___

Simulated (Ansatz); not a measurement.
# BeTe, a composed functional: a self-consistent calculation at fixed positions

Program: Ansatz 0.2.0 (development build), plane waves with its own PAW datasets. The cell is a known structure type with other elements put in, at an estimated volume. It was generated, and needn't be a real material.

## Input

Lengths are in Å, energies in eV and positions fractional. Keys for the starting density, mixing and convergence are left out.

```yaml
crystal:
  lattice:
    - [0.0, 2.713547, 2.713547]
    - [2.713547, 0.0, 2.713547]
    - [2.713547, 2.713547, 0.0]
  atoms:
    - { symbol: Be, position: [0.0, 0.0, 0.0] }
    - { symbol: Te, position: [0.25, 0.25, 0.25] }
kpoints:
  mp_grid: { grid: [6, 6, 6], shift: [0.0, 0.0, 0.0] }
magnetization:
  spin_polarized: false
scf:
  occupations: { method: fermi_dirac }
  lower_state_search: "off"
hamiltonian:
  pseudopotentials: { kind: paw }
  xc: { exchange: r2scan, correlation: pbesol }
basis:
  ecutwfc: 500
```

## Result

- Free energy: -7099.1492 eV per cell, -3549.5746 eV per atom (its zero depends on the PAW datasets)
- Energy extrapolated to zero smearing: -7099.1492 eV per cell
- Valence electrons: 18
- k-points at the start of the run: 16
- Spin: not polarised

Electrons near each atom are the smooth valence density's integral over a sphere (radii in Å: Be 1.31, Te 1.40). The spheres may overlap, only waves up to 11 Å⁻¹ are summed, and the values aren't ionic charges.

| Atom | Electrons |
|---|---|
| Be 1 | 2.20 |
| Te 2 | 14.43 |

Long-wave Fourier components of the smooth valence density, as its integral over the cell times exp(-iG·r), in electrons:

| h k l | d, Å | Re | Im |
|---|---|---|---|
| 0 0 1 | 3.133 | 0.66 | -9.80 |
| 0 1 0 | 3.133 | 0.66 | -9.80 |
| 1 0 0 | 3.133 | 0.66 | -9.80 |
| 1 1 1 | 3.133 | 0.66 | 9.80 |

___

## Assignment
The lines running from the start of the data through the one that contains "Long-wave Fourier components" should be reproduced exactly, and only those.

## Expected answer
Simulated (Ansatz); not a measurement.
# BeTe, a composed functional: a self-consistent calculation at fixed positions

Program: Ansatz 0.2.0 (development build), plane waves with its own PAW datasets. The cell is a known structure type with other elements put in, at an estimated volume. It was generated, and needn't be a real material.

## Input

Lengths are in Å, energies in eV and positions fractional. Keys for the starting density, mixing and convergence are left out.

```yaml
crystal:
  lattice:
    - [0.0, 2.713547, 2.713547]
    - [2.713547, 0.0, 2.713547]
    - [2.713547, 2.713547, 0.0]
  atoms:
    - { symbol: Be, position: [0.0, 0.0, 0.0] }
    - { symbol: Te, position: [0.25, 0.25, 0.25] }
kpoints:
  mp_grid: { grid: [6, 6, 6], shift: [0.0, 0.0, 0.0] }
magnetization:
  spin_polarized: false
scf:
  occupations: { method: fermi_dirac }
  lower_state_search: "off"
hamiltonian:
  pseudopotentials: { kind: paw }
  xc: { exchange: r2scan, correlation: pbesol }
basis:
  ecutwfc: 500
```

## Result

- Free energy: -7099.1492 eV per cell, -3549.5746 eV per atom (its zero depends on the PAW datasets)
- Energy extrapolated to zero smearing: -7099.1492 eV per cell
- Valence electrons: 18
- k-points at the start of the run: 16
- Spin: not polarised

Electrons near each atom are the smooth valence density's integral over a sphere (radii in Å: Be 1.31, Te 1.40). The spheres may overlap, only waves up to 11 Å⁻¹ are summed, and the values aren't ionic charges.

| Atom | Electrons |
|---|---|
| Be 1 | 2.20 |
| Te 2 | 14.43 |

Long-wave Fourier components of the smooth valence density, as its integral over the cell times exp(-iG·r), in electrons:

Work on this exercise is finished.